Assigned task
Your reply should be the full listing, copied exactly.

Data shown
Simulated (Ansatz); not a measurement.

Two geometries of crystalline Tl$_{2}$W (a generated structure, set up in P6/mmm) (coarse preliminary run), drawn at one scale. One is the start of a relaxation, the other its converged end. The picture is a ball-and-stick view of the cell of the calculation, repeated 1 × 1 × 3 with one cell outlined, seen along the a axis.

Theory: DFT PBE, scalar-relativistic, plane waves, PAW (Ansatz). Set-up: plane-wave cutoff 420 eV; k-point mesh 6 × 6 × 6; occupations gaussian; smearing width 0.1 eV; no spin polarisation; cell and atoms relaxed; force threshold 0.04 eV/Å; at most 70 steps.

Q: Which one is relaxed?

Reply
Simulated (Ansatz); not a measurement.

Two geometries of crystalline Tl$_{2}$W (a generated structure, set up in P6/mmm) (coarse preliminary run), drawn at one scale. One is the start of a relaxation, the other its converged end. The picture is a ball-and-stick view of the cell of the calculation, repeated 1 × 1 × 3 with one cell outlined, seen along the a axis.

Theory: DFT PBE, scalar-relativistic, plane waves, PAW (Ansatz). Set-up: plane-wave cutoff 420 eV; k-point mesh 6 × 6 × 6; occupations gaussian; smearing width 0.1 eV; no spin polarisation; cell and atoms relaxed; force threshold 0.04 eV/Å; at most 70 steps.

Q: Which one is relaxed?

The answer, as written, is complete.